Would you retype every line below without changing anything?

***
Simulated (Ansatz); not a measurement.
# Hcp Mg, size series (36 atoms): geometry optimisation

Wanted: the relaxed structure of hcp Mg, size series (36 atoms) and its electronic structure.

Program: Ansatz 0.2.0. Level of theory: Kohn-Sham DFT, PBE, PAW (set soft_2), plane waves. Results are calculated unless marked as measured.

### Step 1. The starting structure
***

Result
Simulated (Ansatz); not a measurement.
# Hcp Mg, size series (36 atoms): geometry optimisation

Wanted: the relaxed structure of hcp Mg, size series (36 atoms) and its electronic structure.

Program: Ansatz 0.2.0. Level of theory: Kohn-Sham DFT, PBE, PAW (set soft_2), plane waves. Results are calculated unless marked as measured.

### Step 1. The starting structure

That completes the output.